Study material |
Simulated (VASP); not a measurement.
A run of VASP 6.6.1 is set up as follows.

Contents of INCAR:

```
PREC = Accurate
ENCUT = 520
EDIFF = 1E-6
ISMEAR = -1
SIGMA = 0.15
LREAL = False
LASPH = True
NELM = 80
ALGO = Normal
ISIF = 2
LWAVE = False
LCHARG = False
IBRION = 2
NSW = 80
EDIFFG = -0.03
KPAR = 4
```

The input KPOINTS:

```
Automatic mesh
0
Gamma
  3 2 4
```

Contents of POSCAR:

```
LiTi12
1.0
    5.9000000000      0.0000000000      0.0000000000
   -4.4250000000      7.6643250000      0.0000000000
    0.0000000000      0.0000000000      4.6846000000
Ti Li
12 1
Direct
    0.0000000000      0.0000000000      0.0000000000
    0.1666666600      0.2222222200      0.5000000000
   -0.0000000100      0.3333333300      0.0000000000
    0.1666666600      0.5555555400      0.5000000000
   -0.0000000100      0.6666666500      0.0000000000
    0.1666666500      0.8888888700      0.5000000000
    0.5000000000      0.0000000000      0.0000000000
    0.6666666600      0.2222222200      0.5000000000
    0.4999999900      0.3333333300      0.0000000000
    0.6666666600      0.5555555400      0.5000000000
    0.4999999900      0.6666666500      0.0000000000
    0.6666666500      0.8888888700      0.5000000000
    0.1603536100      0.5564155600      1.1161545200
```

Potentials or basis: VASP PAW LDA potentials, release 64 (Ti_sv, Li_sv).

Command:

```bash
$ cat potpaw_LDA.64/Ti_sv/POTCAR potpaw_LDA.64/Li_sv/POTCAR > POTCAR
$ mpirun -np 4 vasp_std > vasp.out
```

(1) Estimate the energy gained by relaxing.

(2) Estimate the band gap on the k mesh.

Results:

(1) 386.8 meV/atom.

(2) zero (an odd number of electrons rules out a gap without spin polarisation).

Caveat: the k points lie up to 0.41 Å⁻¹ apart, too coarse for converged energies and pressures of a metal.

Work instruction | Give again, word for word, the lines of the listing, starting at its first line and ending with the line containing "(2) zero (an".

Written solution |
Simulated (VASP); not a measurement.
A run of VASP 6.6.1 is set up as follows.

Contents of INCAR:

```
PREC = Accurate
ENCUT = 520
EDIFF = 1E-6
ISMEAR = -1
SIGMA = 0.15
LREAL = False
LASPH = True
NELM = 80
ALGO = Normal
ISIF = 2
LWAVE = False
LCHARG = False
IBRION = 2
NSW = 80
EDIFFG = -0.03
KPAR = 4
```

The input KPOINTS:

```
Automatic mesh
0
Gamma
  3 2 4
```

Contents of POSCAR:

```
LiTi12
1.0
    5.9000000000      0.0000000000      0.0000000000
   -4.4250000000      7.6643250000      0.0000000000
    0.0000000000      0.0000000000      4.6846000000
Ti Li
12 1
Direct
    0.0000000000      0.0000000000      0.0000000000
    0.1666666600      0.2222222200      0.5000000000
   -0.0000000100      0.3333333300      0.0000000000
    0.1666666600      0.5555555400      0.5000000000
   -0.0000000100      0.6666666500      0.0000000000
    0.1666666500      0.8888888700      0.5000000000
    0.5000000000      0.0000000000      0.0000000000
    0.6666666600      0.2222222200      0.5000000000
    0.4999999900      0.3333333300      0.0000000000
    0.6666666600      0.5555555400      0.5000000000
    0.4999999900      0.6666666500      0.0000000000
    0.6666666500      0.8888888700      0.5000000000
    0.1603536100      0.5564155600      1.1161545200
```

Potentials or basis: VASP PAW LDA potentials, release 64 (Ti_sv, Li_sv).

Command:

```bash
$ cat potpaw_LDA.64/Ti_sv/POTCAR potpaw_LDA.64/Li_sv/POTCAR > POTCAR
$ mpirun -np 4 vasp_std > vasp.out
```

(1) Estimate the energy gained by relaxing.

(2) Estimate the band gap on the k mesh.

Results:

(1) 386.8 meV/atom.

(2) zero (an odd number of electrons rules out a gap without spin polarisation).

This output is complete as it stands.